> [Dataset entries]
##########

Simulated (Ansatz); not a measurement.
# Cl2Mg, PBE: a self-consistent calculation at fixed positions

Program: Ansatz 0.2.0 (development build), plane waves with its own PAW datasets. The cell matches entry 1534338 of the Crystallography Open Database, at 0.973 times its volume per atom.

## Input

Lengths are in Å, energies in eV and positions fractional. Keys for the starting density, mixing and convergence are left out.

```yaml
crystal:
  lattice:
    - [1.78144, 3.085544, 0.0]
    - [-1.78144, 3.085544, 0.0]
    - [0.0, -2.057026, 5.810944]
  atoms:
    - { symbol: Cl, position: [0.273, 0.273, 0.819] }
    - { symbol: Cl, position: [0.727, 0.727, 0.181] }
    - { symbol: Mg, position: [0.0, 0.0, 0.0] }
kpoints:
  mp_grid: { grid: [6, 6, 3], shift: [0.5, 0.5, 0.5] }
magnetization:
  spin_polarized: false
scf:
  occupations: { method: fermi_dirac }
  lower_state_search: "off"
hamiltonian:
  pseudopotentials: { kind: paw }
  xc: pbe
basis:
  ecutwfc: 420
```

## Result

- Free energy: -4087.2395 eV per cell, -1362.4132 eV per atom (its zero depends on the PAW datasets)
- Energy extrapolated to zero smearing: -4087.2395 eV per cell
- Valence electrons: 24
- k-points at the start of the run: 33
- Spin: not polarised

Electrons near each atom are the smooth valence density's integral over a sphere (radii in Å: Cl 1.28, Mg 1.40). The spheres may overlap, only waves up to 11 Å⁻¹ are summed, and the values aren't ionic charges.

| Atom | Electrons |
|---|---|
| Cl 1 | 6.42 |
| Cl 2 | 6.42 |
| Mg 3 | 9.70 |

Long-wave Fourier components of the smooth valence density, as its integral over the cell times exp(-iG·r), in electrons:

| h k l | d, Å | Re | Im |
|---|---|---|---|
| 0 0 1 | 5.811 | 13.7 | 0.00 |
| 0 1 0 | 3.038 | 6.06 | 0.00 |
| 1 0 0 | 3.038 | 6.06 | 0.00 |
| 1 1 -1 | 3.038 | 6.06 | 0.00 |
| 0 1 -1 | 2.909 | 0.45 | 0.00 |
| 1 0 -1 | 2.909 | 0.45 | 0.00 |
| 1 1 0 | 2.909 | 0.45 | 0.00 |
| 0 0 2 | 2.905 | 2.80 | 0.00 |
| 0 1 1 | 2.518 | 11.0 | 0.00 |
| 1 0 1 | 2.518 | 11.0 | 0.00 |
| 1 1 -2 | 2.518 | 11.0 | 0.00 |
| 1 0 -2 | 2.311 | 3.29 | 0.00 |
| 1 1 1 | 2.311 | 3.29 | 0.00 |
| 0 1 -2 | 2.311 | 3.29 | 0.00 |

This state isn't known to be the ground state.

##########

> [Action item]
Transcribe, with no changes, the listing above from its first line through the line with "# Cl2Mg, PBE: a", including that line, and stop once it is done.

> [Solution]
Simulated (Ansatz); not a measurement.
# Cl2Mg, PBE: a self-consistent calculation at fixed positions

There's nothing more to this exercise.